## WORK REQUEST
Give again, word for word, each line from the top of the listing through the line that holds "Calculated thin-foil intensities".

## DATA EXTRACTS
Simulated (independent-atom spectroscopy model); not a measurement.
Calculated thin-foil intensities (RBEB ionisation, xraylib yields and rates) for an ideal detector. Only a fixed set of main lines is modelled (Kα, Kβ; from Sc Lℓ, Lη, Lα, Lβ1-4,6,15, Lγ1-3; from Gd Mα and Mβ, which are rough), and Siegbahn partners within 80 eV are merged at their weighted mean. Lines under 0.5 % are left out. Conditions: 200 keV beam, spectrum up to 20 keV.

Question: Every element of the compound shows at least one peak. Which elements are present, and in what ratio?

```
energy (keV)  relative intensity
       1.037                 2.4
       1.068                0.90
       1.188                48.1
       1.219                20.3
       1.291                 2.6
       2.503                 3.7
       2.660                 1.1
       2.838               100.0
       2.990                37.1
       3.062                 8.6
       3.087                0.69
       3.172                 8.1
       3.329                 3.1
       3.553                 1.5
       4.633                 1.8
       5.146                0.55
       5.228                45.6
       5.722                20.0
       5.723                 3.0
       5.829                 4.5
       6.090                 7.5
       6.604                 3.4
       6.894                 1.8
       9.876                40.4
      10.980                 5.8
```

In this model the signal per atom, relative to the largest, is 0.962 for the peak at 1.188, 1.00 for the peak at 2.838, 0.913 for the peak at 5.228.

## YOUR RESPONSE
Simulated (independent-atom spectroscopy model); not a measurement.
Calculated thin-foil intensities (RBEB ionisation, xraylib yields and rates) for an ideal detector. Only a fixed set of main lines is modelled (Kα, Kβ; from Sc Lℓ, Lη, Lα, Lβ1-4,6,15, Lγ1-3; from Gd Mα and Mβ, which are rough), and Siegbahn partners within 80 eV are merged at their weighted mean. Lines under 0.5 % are left out. Conditions: 200 keV beam, spectrum up to 20 keV.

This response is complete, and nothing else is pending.